Required action: Transcribe the data below verbatim from the line with "Result: 143 GPa." to the line with "Result: 4.3.". Include both of those lines.

Records supplied:
[Start of Attachment]
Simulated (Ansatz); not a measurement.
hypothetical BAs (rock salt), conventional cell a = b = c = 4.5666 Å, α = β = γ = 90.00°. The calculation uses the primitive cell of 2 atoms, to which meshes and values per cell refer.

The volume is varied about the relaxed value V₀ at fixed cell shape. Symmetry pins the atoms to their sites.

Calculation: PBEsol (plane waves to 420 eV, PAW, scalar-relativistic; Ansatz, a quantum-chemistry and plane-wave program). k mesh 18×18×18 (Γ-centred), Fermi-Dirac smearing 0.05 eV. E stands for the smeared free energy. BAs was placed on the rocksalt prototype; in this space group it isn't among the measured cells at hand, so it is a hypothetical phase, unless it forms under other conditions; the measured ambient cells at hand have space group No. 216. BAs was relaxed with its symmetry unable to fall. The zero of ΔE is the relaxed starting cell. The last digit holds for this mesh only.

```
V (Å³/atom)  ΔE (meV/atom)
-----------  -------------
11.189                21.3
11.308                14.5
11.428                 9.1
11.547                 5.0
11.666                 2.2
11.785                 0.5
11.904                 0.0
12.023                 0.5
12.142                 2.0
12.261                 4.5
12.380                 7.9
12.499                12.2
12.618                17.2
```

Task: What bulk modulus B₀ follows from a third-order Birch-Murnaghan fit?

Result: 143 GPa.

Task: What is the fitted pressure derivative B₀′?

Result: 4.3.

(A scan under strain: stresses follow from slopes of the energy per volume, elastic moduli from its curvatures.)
[End of Attachment]

Written solution:
Result: 143 GPa.

Task: What is the fitted pressure derivative B₀′?

Result: 4.3.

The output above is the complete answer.